**Work task:** Below are the entries. Transcribe exactly the lines from the one with "The task is" through the one with "### 1 Starting point", ends included, and leave out all others.

-- -- --

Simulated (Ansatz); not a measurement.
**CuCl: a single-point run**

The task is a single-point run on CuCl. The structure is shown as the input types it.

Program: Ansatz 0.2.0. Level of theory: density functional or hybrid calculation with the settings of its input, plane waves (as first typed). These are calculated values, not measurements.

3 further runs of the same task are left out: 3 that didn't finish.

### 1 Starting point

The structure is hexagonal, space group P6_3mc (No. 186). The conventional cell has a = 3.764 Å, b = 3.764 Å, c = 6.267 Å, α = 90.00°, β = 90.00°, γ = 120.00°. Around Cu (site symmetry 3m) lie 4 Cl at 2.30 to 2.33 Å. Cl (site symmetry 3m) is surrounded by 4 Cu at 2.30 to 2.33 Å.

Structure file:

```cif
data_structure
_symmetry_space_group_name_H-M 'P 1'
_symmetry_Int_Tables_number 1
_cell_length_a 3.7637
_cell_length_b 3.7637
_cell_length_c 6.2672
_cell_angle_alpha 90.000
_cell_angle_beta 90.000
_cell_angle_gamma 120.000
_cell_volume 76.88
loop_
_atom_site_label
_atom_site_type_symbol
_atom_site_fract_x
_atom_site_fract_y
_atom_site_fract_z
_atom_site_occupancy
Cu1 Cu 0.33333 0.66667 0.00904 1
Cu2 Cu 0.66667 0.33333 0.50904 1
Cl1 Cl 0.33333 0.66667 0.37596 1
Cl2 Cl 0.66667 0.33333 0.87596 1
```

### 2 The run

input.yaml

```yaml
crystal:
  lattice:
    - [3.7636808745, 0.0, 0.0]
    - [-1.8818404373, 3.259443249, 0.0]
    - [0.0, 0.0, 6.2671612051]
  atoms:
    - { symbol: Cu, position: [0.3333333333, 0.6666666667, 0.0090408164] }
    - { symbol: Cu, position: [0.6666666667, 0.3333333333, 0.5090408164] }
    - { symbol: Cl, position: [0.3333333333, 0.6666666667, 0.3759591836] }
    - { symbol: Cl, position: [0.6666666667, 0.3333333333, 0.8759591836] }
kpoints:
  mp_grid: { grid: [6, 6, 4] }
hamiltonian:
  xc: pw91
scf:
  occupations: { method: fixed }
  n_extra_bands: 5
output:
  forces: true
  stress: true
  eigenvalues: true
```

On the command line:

-- -- --

**Task response:**
The task is a single-point run on CuCl. The structure is shown as the input types it.

Program: Ansatz 0.2.0. Level of theory: density functional or hybrid calculation with the settings of its input, plane waves (as first typed). These are calculated values, not measurements.

3 further runs of the same task are left out: 3 that didn't finish.

### 1 Starting point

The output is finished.